DATASET EXCERPTS
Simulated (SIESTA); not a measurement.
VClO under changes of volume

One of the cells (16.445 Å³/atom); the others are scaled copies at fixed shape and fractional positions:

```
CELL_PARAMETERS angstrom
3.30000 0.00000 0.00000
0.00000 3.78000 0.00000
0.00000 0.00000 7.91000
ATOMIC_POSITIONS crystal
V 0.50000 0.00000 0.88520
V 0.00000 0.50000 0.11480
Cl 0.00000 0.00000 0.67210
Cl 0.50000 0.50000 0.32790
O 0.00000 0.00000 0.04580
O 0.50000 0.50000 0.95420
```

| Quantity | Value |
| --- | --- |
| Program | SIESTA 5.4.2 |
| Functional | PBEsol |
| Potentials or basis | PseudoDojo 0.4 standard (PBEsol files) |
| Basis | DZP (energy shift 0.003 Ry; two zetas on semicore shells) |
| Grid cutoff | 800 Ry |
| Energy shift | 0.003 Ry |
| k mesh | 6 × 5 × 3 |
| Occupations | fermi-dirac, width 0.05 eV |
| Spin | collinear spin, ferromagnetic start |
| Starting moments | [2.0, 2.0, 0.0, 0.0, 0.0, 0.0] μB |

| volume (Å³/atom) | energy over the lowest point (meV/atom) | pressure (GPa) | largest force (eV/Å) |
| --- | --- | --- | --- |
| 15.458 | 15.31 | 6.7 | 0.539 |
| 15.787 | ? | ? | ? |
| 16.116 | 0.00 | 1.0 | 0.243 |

WORK ORDER
Print out all the entries above exactly.

EXERCISE SOLUTION
Simulated (SIESTA); not a measurement.
VClO under changes of volume

One of the cells (16.445 Å³/atom); the others are scaled copies at fixed shape and fractional positions:

```
CELL_PARAMETERS angstrom
3.30000 0.00000 0.00000
0.00000 3.78000 0.00000
0.00000 0.00000 7.91000
ATOMIC_POSITIONS crystal
V 0.50000 0.00000 0.88520
V 0.00000 0.50000 0.11480
Cl 0.00000 0.00000 0.67210
Cl 0.50000 0.50000 0.32790
O 0.00000 0.00000 0.04580
O 0.50000 0.50000 0.95420
```

| Quantity | Value |
| --- | --- |
| Program | SIESTA 5.4.2 |
| Functional | PBEsol |
| Potentials or basis | PseudoDojo 0.4 standard (PBEsol files) |
| Basis | DZP (energy shift 0.003 Ry; two zetas on semicore shells) |
| Grid cutoff | 800 Ry |
| Energy shift | 0.003 Ry |
| k mesh | 6 × 5 × 3 |
| Occupations | fermi-dirac, width 0.05 eV |
| Spin | collinear spin, ferromagnetic start |
| Starting moments | [2.0, 2.0, 0.0, 0.0, 0.0, 0.0] μB |

| volume (Å³/atom) | energy over the lowest point (meV/atom) | pressure (GPa) | largest force (eV/Å) |
| --- | --- | --- | --- |
| 15.458 | 15.31 | 6.7 | 0.539 |
| 15.787 | ? | ? | ? |
| 16.116 | 0.00 | 1.0 | 0.243 |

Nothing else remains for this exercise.